EXTRACTED ENTRIES:
--------
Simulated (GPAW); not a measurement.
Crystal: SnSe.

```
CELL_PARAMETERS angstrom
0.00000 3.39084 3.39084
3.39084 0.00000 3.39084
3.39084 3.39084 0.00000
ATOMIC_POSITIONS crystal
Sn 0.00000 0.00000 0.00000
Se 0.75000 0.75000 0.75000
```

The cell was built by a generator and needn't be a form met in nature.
--------

ASSIGNED TASK:
Go through the records above and copy each one exactly.

RESPONSE BOX:
Simulated (GPAW); not a measurement.
Crystal: SnSe.

```
CELL_PARAMETERS angstrom
0.00000 3.39084 3.39084
3.39084 0.00000 3.39084
3.39084 3.39084 0.00000
ATOMIC_POSITIONS crystal
Sn 0.00000 0.00000 0.00000
Se 0.75000 0.75000 0.75000
```

The cell was built by a generator and needn't be a form met in nature.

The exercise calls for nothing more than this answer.